→ **GIVEN RECORDS**:
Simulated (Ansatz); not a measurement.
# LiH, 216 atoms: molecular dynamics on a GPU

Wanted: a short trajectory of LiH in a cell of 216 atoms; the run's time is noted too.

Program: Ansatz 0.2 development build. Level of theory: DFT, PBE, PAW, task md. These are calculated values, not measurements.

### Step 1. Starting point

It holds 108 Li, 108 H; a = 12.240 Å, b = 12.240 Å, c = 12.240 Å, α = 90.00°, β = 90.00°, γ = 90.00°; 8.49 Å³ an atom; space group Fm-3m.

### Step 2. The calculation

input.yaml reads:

→ **WORK TASK**: Would you set down, word for word, the lines from the opening of the entries above through the line with "### Step 2. The calculation", both included, and no others?

→ **TASK RESULT**:
Simulated (Ansatz); not a measurement.
# LiH, 216 atoms: molecular dynamics on a GPU

Wanted: a short trajectory of LiH in a cell of 216 atoms; the run's time is noted too.

Program: Ansatz 0.2 development build. Level of theory: DFT, PBE, PAW, task md. These are calculated values, not measurements.

### Step 1. Starting point

It holds 108 Li, 108 H; a = 12.240 Å, b = 12.240 Å, c = 12.240 Å, α = 90.00°, β = 90.00°, γ = 90.00°; 8.49 Å³ an atom; space group Fm-3m.

### Step 2. The calculation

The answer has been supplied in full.